→ Activity: In the records below, find the line containing "KNbO₃ (Amm2), PBEsol" and the line containing "Result: The level"; please repeat exactly the lines from one to the other, both included, and nothing more.

*** Extracted information

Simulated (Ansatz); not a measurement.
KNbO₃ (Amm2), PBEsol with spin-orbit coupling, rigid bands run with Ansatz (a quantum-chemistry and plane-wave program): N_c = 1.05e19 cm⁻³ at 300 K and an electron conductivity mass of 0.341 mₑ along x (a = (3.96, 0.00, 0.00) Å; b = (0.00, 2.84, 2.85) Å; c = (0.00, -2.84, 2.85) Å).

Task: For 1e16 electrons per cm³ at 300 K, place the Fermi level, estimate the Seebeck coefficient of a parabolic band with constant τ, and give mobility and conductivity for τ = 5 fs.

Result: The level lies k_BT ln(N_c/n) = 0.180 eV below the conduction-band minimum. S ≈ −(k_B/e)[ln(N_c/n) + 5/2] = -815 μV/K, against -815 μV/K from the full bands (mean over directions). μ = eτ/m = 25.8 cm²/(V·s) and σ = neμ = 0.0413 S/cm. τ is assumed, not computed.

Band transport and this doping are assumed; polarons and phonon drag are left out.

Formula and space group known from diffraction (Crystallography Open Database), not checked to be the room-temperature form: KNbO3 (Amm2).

******

→ Task result:
KNbO₃ (Amm2), PBEsol with spin-orbit coupling, rigid bands run with Ansatz (a quantum-chemistry and plane-wave program): N_c = 1.05e19 cm⁻³ at 300 K and an electron conductivity mass of 0.341 mₑ along x (a = (3.96, 0.00, 0.00) Å; b = (0.00, 2.84, 2.85) Å; c = (0.00, -2.84, 2.85) Å).

Task: For 1e16 electrons per cm³ at 300 K, place the Fermi level, estimate the Seebeck coefficient of a parabolic band with constant τ, and give mobility and conductivity for τ = 5 fs.

Result: The level lies k_BT ln(N_c/n) = 0.180 eV below the conduction-band minimum. S ≈ −(k_B/e)[ln(N_c/n) + 5/2] = -815 μV/K, against -815 μV/K from the full bands (mean over directions). μ = eτ/m = 25.8 cm²/(V·s) and σ = neμ = 0.0413 S/cm. τ is assumed, not computed.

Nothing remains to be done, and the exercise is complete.